◆ **RECORDS SUPPLIED**:
▼

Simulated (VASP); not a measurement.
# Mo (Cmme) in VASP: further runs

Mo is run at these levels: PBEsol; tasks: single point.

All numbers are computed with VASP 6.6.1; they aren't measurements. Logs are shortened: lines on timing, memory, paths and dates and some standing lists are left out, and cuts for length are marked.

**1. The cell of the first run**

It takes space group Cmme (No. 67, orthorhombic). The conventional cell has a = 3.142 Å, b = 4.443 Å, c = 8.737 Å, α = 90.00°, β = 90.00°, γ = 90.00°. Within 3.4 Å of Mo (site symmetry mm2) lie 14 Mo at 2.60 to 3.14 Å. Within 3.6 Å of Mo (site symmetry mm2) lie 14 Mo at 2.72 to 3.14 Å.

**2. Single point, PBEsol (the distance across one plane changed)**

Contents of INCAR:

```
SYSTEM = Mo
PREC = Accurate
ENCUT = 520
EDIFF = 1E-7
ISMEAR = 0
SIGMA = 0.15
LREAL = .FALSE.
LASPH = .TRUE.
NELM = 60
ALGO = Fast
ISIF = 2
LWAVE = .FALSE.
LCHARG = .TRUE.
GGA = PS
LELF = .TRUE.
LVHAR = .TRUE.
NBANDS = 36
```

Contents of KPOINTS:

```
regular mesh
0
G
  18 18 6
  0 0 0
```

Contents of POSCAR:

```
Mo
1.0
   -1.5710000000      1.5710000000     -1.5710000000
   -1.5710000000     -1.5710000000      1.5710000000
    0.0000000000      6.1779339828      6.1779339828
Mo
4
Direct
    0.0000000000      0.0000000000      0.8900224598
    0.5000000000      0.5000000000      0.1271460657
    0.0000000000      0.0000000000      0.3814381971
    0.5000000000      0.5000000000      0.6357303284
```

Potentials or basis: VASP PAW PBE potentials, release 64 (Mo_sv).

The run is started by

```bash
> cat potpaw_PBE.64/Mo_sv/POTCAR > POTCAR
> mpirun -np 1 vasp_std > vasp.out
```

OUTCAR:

▲

◆ **REQUIRED ACTION**: Above are the lines; repeat exactly the ones from the line containing "# Mo (Cmme) in VASP: further runs" down to the line containing "the first run**", both inclusive.

◆ **TASK RESULT**:
# Mo (Cmme) in VASP: further runs

Mo is run at these levels: PBEsol; tasks: single point.

All numbers are computed with VASP 6.6.1; they aren't measurements. Logs are shortened: lines on timing, memory, paths and dates and some standing lists are left out, and cuts for length are marked.

**1. The cell of the first run**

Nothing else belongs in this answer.